▶ _Action item_
Copy the records exactly. Every line must match.

********

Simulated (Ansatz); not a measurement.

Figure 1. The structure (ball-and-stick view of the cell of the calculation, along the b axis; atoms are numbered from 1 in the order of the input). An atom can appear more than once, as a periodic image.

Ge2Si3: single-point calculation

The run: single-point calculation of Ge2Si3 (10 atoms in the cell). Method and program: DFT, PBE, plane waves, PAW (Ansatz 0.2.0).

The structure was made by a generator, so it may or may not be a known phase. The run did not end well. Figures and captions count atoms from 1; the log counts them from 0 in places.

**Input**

********

▶ _Exercise response_
Simulated (Ansatz); not a measurement.

Figure 1. The structure (ball-and-stick view of the cell of the calculation, along the b axis; atoms are numbered from 1 in the order of the input). An atom can appear more than once, as a periodic image.

Ge2Si3: single-point calculation

The run: single-point calculation of Ge2Si3 (10 atoms in the cell). Method and program: DFT, PBE, plane waves, PAW (Ansatz 0.2.0).

The structure was made by a generator, so it may or may not be a known phase. The run did not end well. Figures and captions count atoms from 1; the log counts them from 0 in places.

**Input**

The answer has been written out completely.